------------------------------------------------
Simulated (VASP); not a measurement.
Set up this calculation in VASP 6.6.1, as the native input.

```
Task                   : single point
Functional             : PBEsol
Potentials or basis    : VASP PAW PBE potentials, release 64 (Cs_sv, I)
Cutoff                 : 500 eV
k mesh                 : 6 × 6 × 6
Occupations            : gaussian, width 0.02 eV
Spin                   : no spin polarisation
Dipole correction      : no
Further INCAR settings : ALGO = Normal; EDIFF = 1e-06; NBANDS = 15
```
------------------------------------------------

■ Requirement: Repeat each record above precisely as written.

■ Written solution:
Simulated (VASP); not a measurement.
Set up this calculation in VASP 6.6.1, as the native input.

```
Task                   : single point
Functional             : PBEsol
Potentials or basis    : VASP PAW PBE potentials, release 64 (Cs_sv, I)
Cutoff                 : 500 eV
k mesh                 : 6 × 6 × 6
Occupations            : gaussian, width 0.02 eV
Spin                   : no spin polarisation
Dipole correction      : no
Further INCAR settings : ALGO = Normal; EDIFF = 1e-06; NBANDS = 15
```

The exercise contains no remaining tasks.